• Entries provided:
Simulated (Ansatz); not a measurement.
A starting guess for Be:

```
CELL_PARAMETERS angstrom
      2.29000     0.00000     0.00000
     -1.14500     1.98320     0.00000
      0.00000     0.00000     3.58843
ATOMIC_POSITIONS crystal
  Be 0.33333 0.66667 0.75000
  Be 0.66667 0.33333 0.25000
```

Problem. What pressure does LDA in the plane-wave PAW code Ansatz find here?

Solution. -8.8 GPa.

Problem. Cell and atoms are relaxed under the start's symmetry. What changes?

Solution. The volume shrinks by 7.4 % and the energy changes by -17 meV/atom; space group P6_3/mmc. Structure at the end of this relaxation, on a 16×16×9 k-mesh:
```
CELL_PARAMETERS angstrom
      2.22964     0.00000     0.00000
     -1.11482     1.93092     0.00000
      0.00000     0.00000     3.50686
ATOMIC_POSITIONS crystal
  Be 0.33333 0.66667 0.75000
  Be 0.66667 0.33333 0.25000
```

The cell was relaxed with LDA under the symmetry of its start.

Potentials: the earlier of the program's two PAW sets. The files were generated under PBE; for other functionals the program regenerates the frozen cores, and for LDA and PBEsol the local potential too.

• Work request: Reprint the entire listing exactly.

• Exercise answer:
Simulated (Ansatz); not a measurement.
A starting guess for Be:

```
CELL_PARAMETERS angstrom
      2.29000     0.00000     0.00000
     -1.14500     1.98320     0.00000
      0.00000     0.00000     3.58843
ATOMIC_POSITIONS crystal
  Be 0.33333 0.66667 0.75000
  Be 0.66667 0.33333 0.25000
```

Problem. What pressure does LDA in the plane-wave PAW code Ansatz find here?

Solution. -8.8 GPa.

Problem. Cell and atoms are relaxed under the start's symmetry. What changes?

Solution. The volume shrinks by 7.4 % and the energy changes by -17 meV/atom; space group P6_3/mmc. Structure at the end of this relaxation, on a 16×16×9 k-mesh:
```
CELL_PARAMETERS angstrom
      2.22964     0.00000     0.00000
     -1.11482     1.93092     0.00000
      0.00000     0.00000     3.50686
ATOMIC_POSITIONS crystal
  Be 0.33333 0.66667 0.75000
  Be 0.66667 0.33333 0.25000
```

The cell was relaxed with LDA under the symmetry of its start.

Potentials: the earlier of the program's two PAW sets. The files were generated under PBE; for other functionals the program regenerates the frozen cores, and for LDA and PBEsol the local potential too.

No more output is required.